Return each line exactly as written. Begin with the first line of the entries and end with the line that has "Answer: A is".

*** Block opens ***

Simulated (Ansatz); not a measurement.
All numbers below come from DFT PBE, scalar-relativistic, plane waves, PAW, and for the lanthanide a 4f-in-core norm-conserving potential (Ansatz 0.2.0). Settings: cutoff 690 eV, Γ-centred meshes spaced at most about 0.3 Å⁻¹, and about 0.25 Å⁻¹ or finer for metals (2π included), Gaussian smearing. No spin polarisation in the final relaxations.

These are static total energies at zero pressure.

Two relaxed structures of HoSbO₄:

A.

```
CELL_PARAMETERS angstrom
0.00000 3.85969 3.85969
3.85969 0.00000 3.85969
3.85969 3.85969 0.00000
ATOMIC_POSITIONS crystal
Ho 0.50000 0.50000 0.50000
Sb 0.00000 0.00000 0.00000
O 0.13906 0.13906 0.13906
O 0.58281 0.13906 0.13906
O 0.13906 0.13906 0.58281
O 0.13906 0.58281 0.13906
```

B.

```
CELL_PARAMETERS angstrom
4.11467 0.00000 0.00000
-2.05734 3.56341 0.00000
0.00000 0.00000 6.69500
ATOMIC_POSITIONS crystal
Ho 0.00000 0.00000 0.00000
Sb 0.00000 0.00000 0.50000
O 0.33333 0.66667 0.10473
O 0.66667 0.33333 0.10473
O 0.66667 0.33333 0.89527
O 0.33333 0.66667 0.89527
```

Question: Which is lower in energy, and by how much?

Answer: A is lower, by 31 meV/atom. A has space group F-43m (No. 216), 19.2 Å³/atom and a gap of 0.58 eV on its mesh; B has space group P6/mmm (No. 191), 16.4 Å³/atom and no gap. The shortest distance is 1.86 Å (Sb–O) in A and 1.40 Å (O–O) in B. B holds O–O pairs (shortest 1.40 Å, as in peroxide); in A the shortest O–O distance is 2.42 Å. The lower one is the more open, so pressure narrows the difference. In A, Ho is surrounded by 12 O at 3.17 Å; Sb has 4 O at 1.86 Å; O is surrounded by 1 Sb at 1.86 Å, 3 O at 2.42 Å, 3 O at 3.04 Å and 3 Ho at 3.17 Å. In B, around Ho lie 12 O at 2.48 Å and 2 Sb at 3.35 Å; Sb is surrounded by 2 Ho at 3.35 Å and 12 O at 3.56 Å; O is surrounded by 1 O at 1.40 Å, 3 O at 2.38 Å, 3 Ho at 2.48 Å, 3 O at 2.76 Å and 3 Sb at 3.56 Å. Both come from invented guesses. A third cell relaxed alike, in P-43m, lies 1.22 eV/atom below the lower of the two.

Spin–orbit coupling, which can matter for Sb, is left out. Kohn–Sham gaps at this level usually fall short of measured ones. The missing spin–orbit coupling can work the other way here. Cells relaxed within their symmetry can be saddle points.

*** Block closes ***

WRITTEN REPLY:
Simulated (Ansatz); not a measurement.
All numbers below come from DFT PBE, scalar-relativistic, plane waves, PAW, and for the lanthanide a 4f-in-core norm-conserving potential (Ansatz 0.2.0). Settings: cutoff 690 eV, Γ-centred meshes spaced at most about 0.3 Å⁻¹, and about 0.25 Å⁻¹ or finer for metals (2π included), Gaussian smearing. No spin polarisation in the final relaxations.

These are static total energies at zero pressure.

Two relaxed structures of HoSbO₄:

A.

```
CELL_PARAMETERS angstrom
0.00000 3.85969 3.85969
3.85969 0.00000 3.85969
3.85969 3.85969 0.00000
ATOMIC_POSITIONS crystal
Ho 0.50000 0.50000 0.50000
Sb 0.00000 0.00000 0.00000
O 0.13906 0.13906 0.13906
O 0.58281 0.13906 0.13906
O 0.13906 0.13906 0.58281
O 0.13906 0.58281 0.13906
```

B.

```
CELL_PARAMETERS angstrom
4.11467 0.00000 0.00000
-2.05734 3.56341 0.00000
0.00000 0.00000 6.69500
ATOMIC_POSITIONS crystal
Ho 0.00000 0.00000 0.00000
Sb 0.00000 0.00000 0.50000
O 0.33333 0.66667 0.10473
O 0.66667 0.33333 0.10473
O 0.66667 0.33333 0.89527
O 0.33333 0.66667 0.89527
```

Question: Which is lower in energy, and by how much?

Answer: A is lower, by 31 meV/atom. A has space group F-43m (No. 216), 19.2 Å³/atom and a gap of 0.58 eV on its mesh; B has space group P6/mmm (No. 191), 16.4 Å³/atom and no gap. The shortest distance is 1.86 Å (Sb–O) in A and 1.40 Å (O–O) in B. B holds O–O pairs (shortest 1.40 Å, as in peroxide); in A the shortest O–O distance is 2.42 Å. The lower one is the more open, so pressure narrows the difference. In A, Ho is surrounded by 12 O at 3.17 Å; Sb has 4 O at 1.86 Å; O is surrounded by 1 Sb at 1.86 Å, 3 O at 2.42 Å, 3 O at 3.04 Å and 3 Ho at 3.17 Å. In B, around Ho lie 12 O at 2.48 Å and 2 Sb at 3.35 Å; Sb is surrounded by 2 Ho at 3.35 Å and 12 O at 3.56 Å; O is surrounded by 1 O at 1.40 Å, 3 O at 2.38 Å, 3 Ho at 2.48 Å, 3 O at 2.76 Å and 3 Sb at 3.56 Å. Both come from invented guesses. A third cell relaxed alike, in P-43m, lies 1.22 eV/atom below the lower of the two.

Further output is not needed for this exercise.